#### Assigned task:
From the listing below, copy only the lines from the line that contains "Symmetry: P4/mmm, No." to the line that contains "## 2. Bringing the structure to rest", counting those two lines as part of the copy.

#### Provided information:
============================================================

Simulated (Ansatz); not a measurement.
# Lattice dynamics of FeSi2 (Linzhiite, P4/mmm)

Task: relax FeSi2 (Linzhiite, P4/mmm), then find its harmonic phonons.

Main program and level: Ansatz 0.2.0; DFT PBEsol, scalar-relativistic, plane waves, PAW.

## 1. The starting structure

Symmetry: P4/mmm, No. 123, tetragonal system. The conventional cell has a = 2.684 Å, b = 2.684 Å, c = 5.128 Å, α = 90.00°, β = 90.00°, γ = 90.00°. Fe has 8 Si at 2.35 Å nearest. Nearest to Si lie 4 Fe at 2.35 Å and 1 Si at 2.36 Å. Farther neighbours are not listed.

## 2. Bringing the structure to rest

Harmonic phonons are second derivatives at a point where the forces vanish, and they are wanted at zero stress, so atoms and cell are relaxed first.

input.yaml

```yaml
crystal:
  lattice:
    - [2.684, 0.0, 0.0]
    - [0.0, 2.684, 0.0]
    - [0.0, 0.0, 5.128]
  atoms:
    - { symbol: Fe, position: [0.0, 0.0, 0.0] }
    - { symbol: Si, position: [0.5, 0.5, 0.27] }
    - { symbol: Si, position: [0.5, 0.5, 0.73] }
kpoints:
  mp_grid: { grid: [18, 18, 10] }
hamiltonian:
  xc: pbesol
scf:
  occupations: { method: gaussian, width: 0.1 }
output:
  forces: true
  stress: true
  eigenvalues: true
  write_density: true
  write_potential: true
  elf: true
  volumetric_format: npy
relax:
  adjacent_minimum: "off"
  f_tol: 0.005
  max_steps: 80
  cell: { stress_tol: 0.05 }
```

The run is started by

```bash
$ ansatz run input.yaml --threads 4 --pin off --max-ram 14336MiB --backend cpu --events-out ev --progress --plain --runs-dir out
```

============================================================

#### Written answer:
Symmetry: P4/mmm, No. 123, tetragonal system. The conventional cell has a = 2.684 Å, b = 2.684 Å, c = 5.128 Å, α = 90.00°, β = 90.00°, γ = 90.00°. Fe has 8 Si at 2.35 Å nearest. Nearest to Si lie 4 Fe at 2.35 Å and 1 Si at 2.36 Å. Farther neighbours are not listed.

## 2. Bringing the structure to rest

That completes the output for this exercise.